=== Begin Enclosure ===

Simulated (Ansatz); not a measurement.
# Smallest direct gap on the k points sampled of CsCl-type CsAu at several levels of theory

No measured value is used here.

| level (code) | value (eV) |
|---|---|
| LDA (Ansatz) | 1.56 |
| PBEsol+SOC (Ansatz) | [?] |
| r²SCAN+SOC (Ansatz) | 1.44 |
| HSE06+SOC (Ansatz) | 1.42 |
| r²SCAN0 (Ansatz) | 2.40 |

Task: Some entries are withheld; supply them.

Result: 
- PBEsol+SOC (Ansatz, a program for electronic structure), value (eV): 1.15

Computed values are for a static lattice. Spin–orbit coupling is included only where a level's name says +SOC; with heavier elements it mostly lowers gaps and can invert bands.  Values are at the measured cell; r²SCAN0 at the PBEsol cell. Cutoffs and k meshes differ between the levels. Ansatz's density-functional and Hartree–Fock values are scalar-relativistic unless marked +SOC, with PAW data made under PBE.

=== End Enclosure ===

The reply should hold only the lines from the beginning of the listing to the line with "(Ansatz) | 1.44 |", both ends included, unchanged.

# Your response
Simulated (Ansatz); not a measurement.
# Smallest direct gap on the k points sampled of CsCl-type CsAu at several levels of theory

No measured value is used here.

| level (code) | value (eV) |
|---|---|
| LDA (Ansatz) | 1.56 |
| PBEsol+SOC (Ansatz) | [?] |
| r²SCAN+SOC (Ansatz) | 1.44 |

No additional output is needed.